(Extracted data):
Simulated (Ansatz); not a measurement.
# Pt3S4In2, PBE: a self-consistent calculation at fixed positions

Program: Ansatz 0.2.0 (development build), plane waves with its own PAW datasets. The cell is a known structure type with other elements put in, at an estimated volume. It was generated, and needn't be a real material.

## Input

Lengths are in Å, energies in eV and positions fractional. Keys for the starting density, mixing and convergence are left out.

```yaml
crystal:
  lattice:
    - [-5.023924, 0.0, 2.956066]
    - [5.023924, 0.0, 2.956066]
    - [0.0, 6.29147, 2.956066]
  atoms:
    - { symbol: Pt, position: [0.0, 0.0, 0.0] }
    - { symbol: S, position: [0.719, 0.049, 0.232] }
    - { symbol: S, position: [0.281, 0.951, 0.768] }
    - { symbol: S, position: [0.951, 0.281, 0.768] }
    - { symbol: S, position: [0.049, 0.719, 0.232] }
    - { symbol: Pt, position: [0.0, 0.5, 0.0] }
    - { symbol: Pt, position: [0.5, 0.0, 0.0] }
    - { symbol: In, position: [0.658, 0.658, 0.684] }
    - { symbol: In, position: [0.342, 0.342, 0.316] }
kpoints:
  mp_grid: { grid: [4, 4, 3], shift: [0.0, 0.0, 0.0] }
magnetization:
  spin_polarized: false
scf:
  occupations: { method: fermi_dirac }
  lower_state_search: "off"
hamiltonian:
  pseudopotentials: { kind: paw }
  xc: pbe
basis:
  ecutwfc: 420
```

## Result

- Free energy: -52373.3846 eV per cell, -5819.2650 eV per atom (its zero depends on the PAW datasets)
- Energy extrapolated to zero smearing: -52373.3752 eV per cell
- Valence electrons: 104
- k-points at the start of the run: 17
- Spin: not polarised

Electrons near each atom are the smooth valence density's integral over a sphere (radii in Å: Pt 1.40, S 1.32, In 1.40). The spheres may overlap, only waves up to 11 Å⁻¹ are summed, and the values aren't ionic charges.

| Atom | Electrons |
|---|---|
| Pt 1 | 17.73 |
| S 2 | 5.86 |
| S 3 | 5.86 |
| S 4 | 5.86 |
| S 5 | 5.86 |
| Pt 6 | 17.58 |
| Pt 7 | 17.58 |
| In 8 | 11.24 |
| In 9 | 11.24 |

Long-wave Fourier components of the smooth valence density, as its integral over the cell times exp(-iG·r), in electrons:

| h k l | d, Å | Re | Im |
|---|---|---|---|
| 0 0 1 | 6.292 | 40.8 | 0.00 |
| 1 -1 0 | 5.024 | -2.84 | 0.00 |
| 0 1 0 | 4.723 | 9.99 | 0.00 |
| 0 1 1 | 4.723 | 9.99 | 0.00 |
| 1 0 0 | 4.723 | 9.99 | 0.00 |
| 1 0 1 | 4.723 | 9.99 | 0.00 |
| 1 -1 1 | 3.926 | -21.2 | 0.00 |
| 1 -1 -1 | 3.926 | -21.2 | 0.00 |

(Task item): Would you return each line of the material above, unchanged, from the first one through the line where "# Pt3S4In2, PBE: a" appears?

(Response):
Simulated (Ansatz); not a measurement.
# Pt3S4In2, PBE: a self-consistent calculation at fixed positions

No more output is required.